#### [Work instruction]
From the first line of the data below through the line holding "bottom at | S |", write out each line exactly as it stands.

START Stored data

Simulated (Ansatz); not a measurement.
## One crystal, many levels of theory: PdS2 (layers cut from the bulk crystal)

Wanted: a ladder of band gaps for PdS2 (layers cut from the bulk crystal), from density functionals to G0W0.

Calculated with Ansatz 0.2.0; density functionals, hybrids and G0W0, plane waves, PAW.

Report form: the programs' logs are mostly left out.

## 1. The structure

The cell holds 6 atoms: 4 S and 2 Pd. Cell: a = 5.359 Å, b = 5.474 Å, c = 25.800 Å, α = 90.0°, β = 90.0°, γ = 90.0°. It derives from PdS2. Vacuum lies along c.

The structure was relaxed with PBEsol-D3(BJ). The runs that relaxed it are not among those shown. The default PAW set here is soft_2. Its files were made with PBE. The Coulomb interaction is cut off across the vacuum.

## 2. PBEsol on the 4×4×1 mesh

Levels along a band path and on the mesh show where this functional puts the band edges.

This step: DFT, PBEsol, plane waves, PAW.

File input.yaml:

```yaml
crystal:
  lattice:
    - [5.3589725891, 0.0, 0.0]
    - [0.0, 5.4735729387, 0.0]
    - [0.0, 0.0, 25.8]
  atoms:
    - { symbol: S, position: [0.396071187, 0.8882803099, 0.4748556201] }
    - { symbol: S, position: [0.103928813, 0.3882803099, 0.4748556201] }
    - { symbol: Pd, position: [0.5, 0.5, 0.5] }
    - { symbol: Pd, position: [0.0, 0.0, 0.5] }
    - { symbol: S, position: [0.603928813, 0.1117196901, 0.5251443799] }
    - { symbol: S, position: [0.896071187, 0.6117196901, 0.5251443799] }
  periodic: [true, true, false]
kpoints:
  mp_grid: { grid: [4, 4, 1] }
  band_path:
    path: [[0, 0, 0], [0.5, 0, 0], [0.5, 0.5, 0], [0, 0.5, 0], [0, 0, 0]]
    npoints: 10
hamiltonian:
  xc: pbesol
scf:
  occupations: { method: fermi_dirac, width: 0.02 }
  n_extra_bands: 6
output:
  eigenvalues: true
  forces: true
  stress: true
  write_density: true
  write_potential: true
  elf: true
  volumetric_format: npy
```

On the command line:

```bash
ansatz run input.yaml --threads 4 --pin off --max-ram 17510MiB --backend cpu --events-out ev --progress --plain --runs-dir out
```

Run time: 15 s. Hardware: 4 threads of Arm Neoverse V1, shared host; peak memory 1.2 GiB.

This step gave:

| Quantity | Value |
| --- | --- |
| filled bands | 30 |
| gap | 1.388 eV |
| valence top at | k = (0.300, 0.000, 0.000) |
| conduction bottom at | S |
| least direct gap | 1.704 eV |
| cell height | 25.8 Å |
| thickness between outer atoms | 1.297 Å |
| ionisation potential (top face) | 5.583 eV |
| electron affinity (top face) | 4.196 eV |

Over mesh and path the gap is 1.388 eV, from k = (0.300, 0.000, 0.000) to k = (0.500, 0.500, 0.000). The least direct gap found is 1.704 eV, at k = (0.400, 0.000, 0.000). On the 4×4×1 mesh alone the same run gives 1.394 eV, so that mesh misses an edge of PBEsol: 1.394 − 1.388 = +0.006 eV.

END Stored data

#### [Response box]
Simulated (Ansatz); not a measurement.
## One crystal, many levels of theory: PdS2 (layers cut from the bulk crystal)

Wanted: a ladder of band gaps for PdS2 (layers cut from the bulk crystal), from density functionals to G0W0.

Calculated with Ansatz 0.2.0; density functionals, hybrids and G0W0, plane waves, PAW.

Report form: the programs' logs are mostly left out.

## 1. The structure

The cell holds 6 atoms: 4 S and 2 Pd. Cell: a = 5.359 Å, b = 5.474 Å, c = 25.800 Å, α = 90.0°, β = 90.0°, γ = 90.0°. It derives from PdS2. Vacuum lies along c.

The structure was relaxed with PBEsol-D3(BJ). The runs that relaxed it are not among those shown. The default PAW set here is soft_2. Its files were made with PBE. The Coulomb interaction is cut off across the vacuum.

## 2. PBEsol on the 4×4×1 mesh

Levels along a band path and on the mesh show where this functional puts the band edges.

This step: DFT, PBEsol, plane waves, PAW.

File input.yaml:

```yaml
crystal:
  lattice:
    - [5.3589725891, 0.0, 0.0]
    - [0.0, 5.4735729387, 0.0]
    - [0.0, 0.0, 25.8]
  atoms:
    - { symbol: S, position: [0.396071187, 0.8882803099, 0.4748556201] }
    - { symbol: S, position: [0.103928813, 0.3882803099, 0.4748556201] }
    - { symbol: Pd, position: [0.5, 0.5, 0.5] }
    - { symbol: Pd, position: [0.0, 0.0, 0.5] }
    - { symbol: S, position: [0.603928813, 0.1117196901, 0.5251443799] }
    - { symbol: S, position: [0.896071187, 0.6117196901, 0.5251443799] }
  periodic: [true, true, false]
kpoints:
  mp_grid: { grid: [4, 4, 1] }
  band_path:
    path: [[0, 0, 0], [0.5, 0, 0], [0.5, 0.5, 0], [0, 0.5, 0], [0, 0, 0]]
    npoints: 10
hamiltonian:
  xc: pbesol
scf:
  occupations: { method: fermi_dirac, width: 0.02 }
  n_extra_bands: 6
output:
  eigenvalues: true
  forces: true
  stress: true
  write_density: true
  write_potential: true
  elf: true
  volumetric_format: npy
```

On the command line:

```bash
ansatz run input.yaml --threads 4 --pin off --max-ram 17510MiB --backend cpu --events-out ev --progress --plain --runs-dir out
```

Run time: 15 s. Hardware: 4 threads of Arm Neoverse V1, shared host; peak memory 1.2 GiB.

This step gave:

| Quantity | Value |
| --- | --- |
| filled bands | 30 |
| gap | 1.388 eV |
| valence top at | k = (0.300, 0.000, 0.000) |
| conduction bottom at | S |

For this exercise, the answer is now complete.